*WORK TASK*: Take the lines below from the first through the one that contains "is drawn too.*" and copy them exactly.

*STUDY MATERIAL*:
>>>>>

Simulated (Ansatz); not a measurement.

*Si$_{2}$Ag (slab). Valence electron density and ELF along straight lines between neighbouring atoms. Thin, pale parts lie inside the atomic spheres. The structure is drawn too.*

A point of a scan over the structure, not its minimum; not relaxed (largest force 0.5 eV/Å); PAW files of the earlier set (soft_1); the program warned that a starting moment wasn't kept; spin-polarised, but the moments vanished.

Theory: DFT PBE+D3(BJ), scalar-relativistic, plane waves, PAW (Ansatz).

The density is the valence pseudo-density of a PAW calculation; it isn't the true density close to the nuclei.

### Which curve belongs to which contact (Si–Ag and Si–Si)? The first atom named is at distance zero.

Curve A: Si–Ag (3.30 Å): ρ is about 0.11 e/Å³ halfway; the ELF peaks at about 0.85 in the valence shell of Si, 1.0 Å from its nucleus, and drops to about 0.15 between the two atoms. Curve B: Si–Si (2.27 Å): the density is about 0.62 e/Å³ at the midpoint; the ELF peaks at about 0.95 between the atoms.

<<<<<

*WRITTEN RESPONSE*:
Simulated (Ansatz); not a measurement.

*Si$_{2}$Ag (slab). Valence electron density and ELF along straight lines between neighbouring atoms. Thin, pale parts lie inside the atomic spheres. The structure is drawn too.*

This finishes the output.